• [Records provided]:
────────
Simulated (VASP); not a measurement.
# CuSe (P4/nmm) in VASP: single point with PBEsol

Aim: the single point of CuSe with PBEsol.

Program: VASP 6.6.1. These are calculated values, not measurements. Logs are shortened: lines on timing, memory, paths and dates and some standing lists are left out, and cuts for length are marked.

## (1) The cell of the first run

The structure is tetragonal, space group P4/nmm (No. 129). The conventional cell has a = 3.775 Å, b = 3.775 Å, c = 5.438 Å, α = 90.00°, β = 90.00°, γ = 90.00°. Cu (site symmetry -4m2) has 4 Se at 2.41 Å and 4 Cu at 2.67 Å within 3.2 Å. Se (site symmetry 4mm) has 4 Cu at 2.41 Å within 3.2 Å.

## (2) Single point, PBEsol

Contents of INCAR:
────────

• [Requirement]: Go through the data above from its first line and copy each line exactly, stopping once the line with "## (2) Single point, PBEsol" has been copied.

• [Written answer]:
Simulated (VASP); not a measurement.
# CuSe (P4/nmm) in VASP: single point with PBEsol

Aim: the single point of CuSe with PBEsol.

Program: VASP 6.6.1. These are calculated values, not measurements. Logs are shortened: lines on timing, memory, paths and dates and some standing lists are left out, and cuts for length are marked.

## (1) The cell of the first run

The structure is tetragonal, space group P4/nmm (No. 129). The conventional cell has a = 3.775 Å, b = 3.775 Å, c = 5.438 Å, α = 90.00°, β = 90.00°, γ = 90.00°. Cu (site symmetry -4m2) has 4 Se at 2.41 Å and 4 Cu at 2.67 Å within 3.2 Å. Se (site symmetry 4mm) has 4 Cu at 2.41 Å within 3.2 Å.

## (2) Single point, PBEsol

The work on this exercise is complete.